══════════

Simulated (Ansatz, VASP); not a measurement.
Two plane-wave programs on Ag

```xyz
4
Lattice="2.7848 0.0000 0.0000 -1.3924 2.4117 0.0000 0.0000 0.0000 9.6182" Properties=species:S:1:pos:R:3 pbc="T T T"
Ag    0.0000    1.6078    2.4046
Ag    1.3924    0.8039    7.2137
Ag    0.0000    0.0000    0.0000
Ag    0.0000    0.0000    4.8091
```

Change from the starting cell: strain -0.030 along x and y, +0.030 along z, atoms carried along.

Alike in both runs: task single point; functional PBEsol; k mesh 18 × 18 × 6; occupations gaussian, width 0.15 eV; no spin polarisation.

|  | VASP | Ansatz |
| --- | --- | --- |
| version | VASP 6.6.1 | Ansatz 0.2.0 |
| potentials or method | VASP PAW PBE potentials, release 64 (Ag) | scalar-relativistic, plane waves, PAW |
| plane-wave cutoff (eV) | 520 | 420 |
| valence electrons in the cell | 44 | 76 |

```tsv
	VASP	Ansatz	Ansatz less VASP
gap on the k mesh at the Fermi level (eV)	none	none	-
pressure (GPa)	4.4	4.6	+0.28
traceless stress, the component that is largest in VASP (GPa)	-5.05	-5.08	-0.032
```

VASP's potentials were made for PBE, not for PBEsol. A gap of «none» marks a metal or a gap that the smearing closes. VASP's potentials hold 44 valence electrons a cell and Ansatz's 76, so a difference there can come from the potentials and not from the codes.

══════════

Your task is to quote the lines above, beginning with the first and ending with the one that holds "Change from the".

▶ Reply
Simulated (Ansatz, VASP); not a measurement.
Two plane-wave programs on Ag

```xyz
4
Lattice="2.7848 0.0000 0.0000 -1.3924 2.4117 0.0000 0.0000 0.0000 9.6182" Properties=species:S:1:pos:R:3 pbc="T T T"
Ag    0.0000    1.6078    2.4046
Ag    1.3924    0.8039    7.2137
Ag    0.0000    0.0000    0.0000
Ag    0.0000    0.0000    4.8091
```

Change from the starting cell: strain -0.030 along x and y, +0.030 along z, atoms carried along.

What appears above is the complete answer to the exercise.